Top of DATA EXTRACTS

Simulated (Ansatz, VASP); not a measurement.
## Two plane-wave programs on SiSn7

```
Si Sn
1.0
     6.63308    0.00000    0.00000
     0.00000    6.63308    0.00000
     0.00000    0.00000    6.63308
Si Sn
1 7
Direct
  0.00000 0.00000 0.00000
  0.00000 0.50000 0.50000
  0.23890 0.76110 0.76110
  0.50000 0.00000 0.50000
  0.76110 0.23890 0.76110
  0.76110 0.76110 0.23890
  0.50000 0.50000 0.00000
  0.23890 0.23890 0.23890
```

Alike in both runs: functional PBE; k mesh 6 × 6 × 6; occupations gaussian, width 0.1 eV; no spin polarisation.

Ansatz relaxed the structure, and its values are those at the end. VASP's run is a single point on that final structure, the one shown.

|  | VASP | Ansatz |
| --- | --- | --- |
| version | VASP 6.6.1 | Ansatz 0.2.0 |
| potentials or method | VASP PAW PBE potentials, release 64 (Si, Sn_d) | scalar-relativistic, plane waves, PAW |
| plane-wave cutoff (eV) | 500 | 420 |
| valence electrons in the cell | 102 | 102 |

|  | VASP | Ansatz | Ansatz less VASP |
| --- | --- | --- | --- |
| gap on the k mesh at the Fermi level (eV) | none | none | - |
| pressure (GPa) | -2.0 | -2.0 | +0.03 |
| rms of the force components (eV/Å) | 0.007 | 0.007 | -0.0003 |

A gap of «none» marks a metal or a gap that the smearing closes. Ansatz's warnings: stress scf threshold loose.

Bottom of DATA EXTRACTS

ACTIVITY →
Begin with the first line of the listing and copy exactly through the line that contains "0.007 | -0.0003 |", please, keeping both ends and leaving out everything after.

YOUR SOLUTION →
Simulated (Ansatz, VASP); not a measurement.
## Two plane-wave programs on SiSn7

```
Si Sn
1.0
     6.63308    0.00000    0.00000
     0.00000    6.63308    0.00000
     0.00000    0.00000    6.63308
Si Sn
1 7
Direct
  0.00000 0.00000 0.00000
  0.00000 0.50000 0.50000
  0.23890 0.76110 0.76110
  0.50000 0.00000 0.50000
  0.76110 0.23890 0.76110
  0.76110 0.76110 0.23890
  0.50000 0.50000 0.00000
  0.23890 0.23890 0.23890
```

Alike in both runs: functional PBE; k mesh 6 × 6 × 6; occupations gaussian, width 0.1 eV; no spin polarisation.

Ansatz relaxed the structure, and its values are those at the end. VASP's run is a single point on that final structure, the one shown.

|  | VASP | Ansatz |
| --- | --- | --- |
| version | VASP 6.6.1 | Ansatz 0.2.0 |
| potentials or method | VASP PAW PBE potentials, release 64 (Si, Sn_d) | scalar-relativistic, plane waves, PAW |
| plane-wave cutoff (eV) | 500 | 420 |
| valence electrons in the cell | 102 | 102 |

|  | VASP | Ansatz | Ansatz less VASP |
| --- | --- | --- | --- |
| gap on the k mesh at the Fermi level (eV) | none | none | - |
| pressure (GPa) | -2.0 | -2.0 | +0.03 |
| rms of the force components (eV/Å) | 0.007 | 0.007 | -0.0003 |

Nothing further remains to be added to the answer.